### [Work order]
Your answer should be the lines from the start of the records through the line with "[Logs are printed", copied word for word.

◆ ◆ ◆

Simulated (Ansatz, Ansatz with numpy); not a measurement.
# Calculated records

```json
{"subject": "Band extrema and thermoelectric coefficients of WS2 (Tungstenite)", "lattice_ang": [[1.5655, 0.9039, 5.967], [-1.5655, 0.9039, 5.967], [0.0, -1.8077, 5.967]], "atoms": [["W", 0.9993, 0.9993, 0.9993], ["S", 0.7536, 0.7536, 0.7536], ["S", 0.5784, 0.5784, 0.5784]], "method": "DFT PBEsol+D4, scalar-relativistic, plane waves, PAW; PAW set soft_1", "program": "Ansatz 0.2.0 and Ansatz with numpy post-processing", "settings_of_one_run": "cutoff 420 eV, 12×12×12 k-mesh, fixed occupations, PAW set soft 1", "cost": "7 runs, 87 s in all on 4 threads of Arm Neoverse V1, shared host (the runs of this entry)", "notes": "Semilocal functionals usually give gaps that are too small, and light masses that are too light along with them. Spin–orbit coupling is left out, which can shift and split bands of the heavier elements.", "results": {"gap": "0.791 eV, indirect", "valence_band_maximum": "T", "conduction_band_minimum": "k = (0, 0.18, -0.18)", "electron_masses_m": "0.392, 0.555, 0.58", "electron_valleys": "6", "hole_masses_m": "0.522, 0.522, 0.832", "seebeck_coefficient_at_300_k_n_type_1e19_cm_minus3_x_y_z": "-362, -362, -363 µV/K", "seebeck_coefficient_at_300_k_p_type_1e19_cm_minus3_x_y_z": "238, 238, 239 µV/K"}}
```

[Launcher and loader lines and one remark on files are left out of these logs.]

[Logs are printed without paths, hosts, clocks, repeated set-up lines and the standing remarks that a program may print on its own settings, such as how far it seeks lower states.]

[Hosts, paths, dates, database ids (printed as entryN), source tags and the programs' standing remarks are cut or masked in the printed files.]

◆ ◆ ◆

### [Solution]
Simulated (Ansatz, Ansatz with numpy); not a measurement.
# Calculated records

```json
{"subject": "Band extrema and thermoelectric coefficients of WS2 (Tungstenite)", "lattice_ang": [[1.5655, 0.9039, 5.967], [-1.5655, 0.9039, 5.967], [0.0, -1.8077, 5.967]], "atoms": [["W", 0.9993, 0.9993, 0.9993], ["S", 0.7536, 0.7536, 0.7536], ["S", 0.5784, 0.5784, 0.5784]], "method": "DFT PBEsol+D4, scalar-relativistic, plane waves, PAW; PAW set soft_1", "program": "Ansatz 0.2.0 and Ansatz with numpy post-processing", "settings_of_one_run": "cutoff 420 eV, 12×12×12 k-mesh, fixed occupations, PAW set soft 1", "cost": "7 runs, 87 s in all on 4 threads of Arm Neoverse V1, shared host (the runs of this entry)", "notes": "Semilocal functionals usually give gaps that are too small, and light masses that are too light along with them. Spin–orbit coupling is left out, which can shift and split bands of the heavier elements.", "results": {"gap": "0.791 eV, indirect", "valence_band_maximum": "T", "conduction_band_minimum": "k = (0, 0.18, -0.18)", "electron_masses_m": "0.392, 0.555, 0.58", "electron_valleys": "6", "hole_masses_m": "0.522, 0.522, 0.832", "seebeck_coefficient_at_300_k_n_type_1e19_cm_minus3_x_y_z": "-362, -362, -363 µV/K", "seebeck_coefficient_at_300_k_p_type_1e19_cm_minus3_x_y_z": "238, 238, 239 µV/K"}}
```

[Launcher and loader lines and one remark on files are left out of these logs.]

[Logs are printed without paths, hosts, clocks, repeated set-up lines and the standing remarks that a program may print on its own settings, such as how far it seeks lower states.]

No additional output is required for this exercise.